• [Listed records]
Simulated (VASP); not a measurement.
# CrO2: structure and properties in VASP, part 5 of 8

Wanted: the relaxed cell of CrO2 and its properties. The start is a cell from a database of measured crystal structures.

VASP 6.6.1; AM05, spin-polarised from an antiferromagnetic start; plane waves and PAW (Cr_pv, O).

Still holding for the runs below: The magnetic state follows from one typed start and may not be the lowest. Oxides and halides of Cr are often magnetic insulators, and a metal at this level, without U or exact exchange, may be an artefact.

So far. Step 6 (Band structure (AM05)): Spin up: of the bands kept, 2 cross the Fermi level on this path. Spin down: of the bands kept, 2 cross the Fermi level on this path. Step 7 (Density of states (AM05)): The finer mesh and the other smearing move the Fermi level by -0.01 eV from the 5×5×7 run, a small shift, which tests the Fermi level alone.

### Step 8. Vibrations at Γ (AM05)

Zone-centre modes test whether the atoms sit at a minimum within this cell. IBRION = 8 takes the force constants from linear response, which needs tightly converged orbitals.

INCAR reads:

• [Work item] Give back, word for word, only the lines above from the line holding "### Step 8. Vibrations at Γ (AM05)" to the line holding "Zone-centre modes test", both included.

• [Task answer]
### Step 8. Vibrations at Γ (AM05)

Zone-centre modes test whether the atoms sit at a minimum within this cell. IBRION = 8 takes the force constants from linear response, which needs tightly converged orbitals.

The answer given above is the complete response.